▶ _Recorded information_
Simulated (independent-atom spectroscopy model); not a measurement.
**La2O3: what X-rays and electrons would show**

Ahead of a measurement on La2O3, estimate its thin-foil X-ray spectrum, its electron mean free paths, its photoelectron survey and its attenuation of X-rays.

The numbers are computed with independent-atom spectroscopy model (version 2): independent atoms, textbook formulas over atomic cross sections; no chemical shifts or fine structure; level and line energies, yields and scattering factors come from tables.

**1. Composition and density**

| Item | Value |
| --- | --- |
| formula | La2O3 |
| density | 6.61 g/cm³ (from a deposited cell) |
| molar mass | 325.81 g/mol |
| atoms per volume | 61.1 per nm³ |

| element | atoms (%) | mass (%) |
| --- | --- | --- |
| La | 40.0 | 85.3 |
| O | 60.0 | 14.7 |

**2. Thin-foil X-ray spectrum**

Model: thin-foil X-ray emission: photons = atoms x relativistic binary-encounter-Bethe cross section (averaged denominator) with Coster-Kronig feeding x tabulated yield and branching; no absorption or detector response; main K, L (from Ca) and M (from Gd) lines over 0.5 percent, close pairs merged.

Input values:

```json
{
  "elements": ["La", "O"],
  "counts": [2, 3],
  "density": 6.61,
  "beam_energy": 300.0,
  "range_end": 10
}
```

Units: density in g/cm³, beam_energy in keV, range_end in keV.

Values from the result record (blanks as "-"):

▶ _Requirement_
Please give back exactly the lines of the listing above that run from the one containing "40.0 | 85.3 |" through the one containing "Thin-foil X-ray spectrum**", and only those.

▶ _Answer area_
| La | 40.0 | 85.3 |
| O | 60.0 | 14.7 |

**2. Thin-foil X-ray spectrum**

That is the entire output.